▶ **Work task**:
The records below hold a stretch from the line with "Main program and" through the line with "It takes space"; return exactly those lines, ends included, and nothing more.

▶ **Source material**:
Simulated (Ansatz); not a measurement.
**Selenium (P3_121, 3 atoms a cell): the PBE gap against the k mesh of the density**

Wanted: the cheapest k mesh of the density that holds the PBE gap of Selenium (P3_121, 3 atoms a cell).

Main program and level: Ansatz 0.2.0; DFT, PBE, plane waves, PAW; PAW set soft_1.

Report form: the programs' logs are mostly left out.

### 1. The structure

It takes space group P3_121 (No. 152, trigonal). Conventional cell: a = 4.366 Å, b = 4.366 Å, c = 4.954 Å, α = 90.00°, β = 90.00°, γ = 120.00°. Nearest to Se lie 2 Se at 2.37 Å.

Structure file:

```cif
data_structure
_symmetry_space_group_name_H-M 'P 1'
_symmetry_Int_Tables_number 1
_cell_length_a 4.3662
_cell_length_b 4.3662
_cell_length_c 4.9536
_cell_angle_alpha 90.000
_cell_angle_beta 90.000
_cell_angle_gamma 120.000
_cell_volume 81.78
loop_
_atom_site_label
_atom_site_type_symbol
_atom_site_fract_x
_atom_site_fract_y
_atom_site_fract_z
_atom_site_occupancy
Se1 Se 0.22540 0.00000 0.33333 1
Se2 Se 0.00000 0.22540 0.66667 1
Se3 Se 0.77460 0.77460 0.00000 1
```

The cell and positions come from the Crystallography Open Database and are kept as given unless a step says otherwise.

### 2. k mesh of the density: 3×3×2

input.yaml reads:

▶ **Answer section**:
Main program and level: Ansatz 0.2.0; DFT, PBE, plane waves, PAW; PAW set soft_1.

Report form: the programs' logs are mostly left out.

### 1. The structure

It takes space group P3_121 (No. 152, trigonal). Conventional cell: a = 4.366 Å, b = 4.366 Å, c = 4.954 Å, α = 90.00°, β = 90.00°, γ = 120.00°. Nearest to Se lie 2 Se at 2.37 Å.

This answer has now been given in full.